After the line containing "System: interstitial O", write nothing more; before it, reproduce every line of the material below exactly, starting with the first.

■ ■ ■ ■

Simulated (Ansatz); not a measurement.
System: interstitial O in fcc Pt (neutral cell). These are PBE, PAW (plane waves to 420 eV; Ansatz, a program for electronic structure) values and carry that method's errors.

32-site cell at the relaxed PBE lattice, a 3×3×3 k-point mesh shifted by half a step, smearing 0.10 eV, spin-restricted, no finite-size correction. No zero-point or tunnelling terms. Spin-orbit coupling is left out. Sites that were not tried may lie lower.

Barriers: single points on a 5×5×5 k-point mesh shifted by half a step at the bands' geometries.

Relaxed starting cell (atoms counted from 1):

■ ■ ■ ■

RESULT
Simulated (Ansatz); not a measurement.
System: interstitial O in fcc Pt (neutral cell). These are PBE, PAW (plane waves to 420 eV; Ansatz, a program for electronic structure) values and carry that method's errors.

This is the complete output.